(WORK REQUEST)
In your answer, reproduce exactly the lines from the beginning of the listing below through the one containing "# Si3Pt9Li3, r2SCAN: a", and only those lines.

# # # #

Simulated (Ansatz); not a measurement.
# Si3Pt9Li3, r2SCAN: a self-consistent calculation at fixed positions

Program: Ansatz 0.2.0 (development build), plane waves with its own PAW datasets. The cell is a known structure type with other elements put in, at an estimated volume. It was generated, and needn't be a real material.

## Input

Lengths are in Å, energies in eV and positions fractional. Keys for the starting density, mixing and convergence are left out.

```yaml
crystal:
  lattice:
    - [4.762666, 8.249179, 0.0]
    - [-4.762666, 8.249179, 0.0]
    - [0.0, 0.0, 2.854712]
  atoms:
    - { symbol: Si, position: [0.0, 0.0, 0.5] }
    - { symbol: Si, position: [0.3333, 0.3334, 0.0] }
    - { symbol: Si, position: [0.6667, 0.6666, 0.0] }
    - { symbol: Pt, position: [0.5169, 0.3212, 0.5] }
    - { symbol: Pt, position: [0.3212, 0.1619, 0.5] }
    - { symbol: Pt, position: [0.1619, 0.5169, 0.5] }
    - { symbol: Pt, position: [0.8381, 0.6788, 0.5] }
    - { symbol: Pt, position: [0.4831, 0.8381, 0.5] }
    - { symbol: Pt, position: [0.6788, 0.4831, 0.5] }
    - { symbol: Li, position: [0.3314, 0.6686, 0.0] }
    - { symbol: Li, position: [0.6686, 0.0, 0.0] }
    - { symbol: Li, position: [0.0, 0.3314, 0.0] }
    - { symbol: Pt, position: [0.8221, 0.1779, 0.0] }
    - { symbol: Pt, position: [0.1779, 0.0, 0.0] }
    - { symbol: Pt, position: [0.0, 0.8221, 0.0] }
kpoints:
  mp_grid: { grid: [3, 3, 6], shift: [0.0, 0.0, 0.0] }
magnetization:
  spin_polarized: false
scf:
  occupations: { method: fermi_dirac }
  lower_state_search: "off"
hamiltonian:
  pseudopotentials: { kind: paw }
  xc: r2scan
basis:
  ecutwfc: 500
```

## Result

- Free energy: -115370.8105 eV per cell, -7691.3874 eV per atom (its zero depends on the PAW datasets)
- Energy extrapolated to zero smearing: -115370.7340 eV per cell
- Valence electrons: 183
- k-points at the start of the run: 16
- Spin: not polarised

# # # #

(RESPONSE)
Simulated (Ansatz); not a measurement.
# Si3Pt9Li3, r2SCAN: a self-consistent calculation at fixed positions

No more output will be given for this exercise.